## Work order
Give back the lines of the records exactly, starting at the first and ending at the one with "Figure 1. The".

## Raw data
--- START ---

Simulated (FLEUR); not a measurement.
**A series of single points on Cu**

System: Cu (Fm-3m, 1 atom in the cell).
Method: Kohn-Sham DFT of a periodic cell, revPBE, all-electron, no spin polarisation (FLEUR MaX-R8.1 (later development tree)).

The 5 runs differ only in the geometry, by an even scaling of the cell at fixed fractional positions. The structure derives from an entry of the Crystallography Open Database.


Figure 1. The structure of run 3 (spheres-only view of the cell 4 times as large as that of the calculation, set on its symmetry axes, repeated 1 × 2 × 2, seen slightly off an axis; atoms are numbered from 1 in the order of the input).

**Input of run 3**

--- END ---

## Written response
Simulated (FLEUR); not a measurement.
**A series of single points on Cu**

System: Cu (Fm-3m, 1 atom in the cell).
Method: Kohn-Sham DFT of a periodic cell, revPBE, all-electron, no spin polarisation (FLEUR MaX-R8.1 (later development tree)).

The 5 runs differ only in the geometry, by an even scaling of the cell at fixed fractional positions. The structure derives from an entry of the Crystallography Open Database.


Figure 1. The structure of run 3 (spheres-only view of the cell 4 times as large as that of the calculation, set on its symmetry axes, repeated 1 × 2 × 2, seen slightly off an axis; atoms are numbered from 1 in the order of the input).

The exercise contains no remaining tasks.